Data supplied:
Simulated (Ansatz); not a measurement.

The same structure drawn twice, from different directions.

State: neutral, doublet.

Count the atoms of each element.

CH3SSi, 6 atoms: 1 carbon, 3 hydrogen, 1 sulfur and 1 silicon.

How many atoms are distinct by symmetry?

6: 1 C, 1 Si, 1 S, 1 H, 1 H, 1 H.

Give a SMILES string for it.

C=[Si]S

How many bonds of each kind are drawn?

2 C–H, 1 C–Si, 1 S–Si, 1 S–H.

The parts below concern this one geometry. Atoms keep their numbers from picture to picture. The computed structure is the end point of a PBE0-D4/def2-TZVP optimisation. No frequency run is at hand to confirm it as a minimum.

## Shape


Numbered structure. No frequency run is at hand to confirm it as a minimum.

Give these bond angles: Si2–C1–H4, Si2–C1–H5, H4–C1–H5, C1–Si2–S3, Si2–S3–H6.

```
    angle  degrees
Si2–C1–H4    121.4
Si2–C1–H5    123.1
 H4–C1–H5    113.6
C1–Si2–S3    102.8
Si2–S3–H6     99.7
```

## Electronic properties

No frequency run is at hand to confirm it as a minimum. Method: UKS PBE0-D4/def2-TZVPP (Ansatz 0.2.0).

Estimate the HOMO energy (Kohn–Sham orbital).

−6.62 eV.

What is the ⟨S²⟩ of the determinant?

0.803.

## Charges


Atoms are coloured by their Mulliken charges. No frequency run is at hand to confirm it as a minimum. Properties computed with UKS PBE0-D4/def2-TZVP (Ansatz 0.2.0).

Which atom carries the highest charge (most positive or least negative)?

Requirement: Copy the records above exactly, from the first line through the line containing "Numbered structure. No", and include nothing else.

Task solution:
Simulated (Ansatz); not a measurement.

The same structure drawn twice, from different directions.

State: neutral, doublet.

Count the atoms of each element.

CH3SSi, 6 atoms: 1 carbon, 3 hydrogen, 1 sulfur and 1 silicon.

How many atoms are distinct by symmetry?

6: 1 C, 1 Si, 1 S, 1 H, 1 H, 1 H.

Give a SMILES string for it.

C=[Si]S

How many bonds of each kind are drawn?

2 C–H, 1 C–Si, 1 S–Si, 1 S–H.

The parts below concern this one geometry. Atoms keep their numbers from picture to picture. The computed structure is the end point of a PBE0-D4/def2-TZVP optimisation. No frequency run is at hand to confirm it as a minimum.

## Shape


Numbered structure. No frequency run is at hand to confirm it as a minimum.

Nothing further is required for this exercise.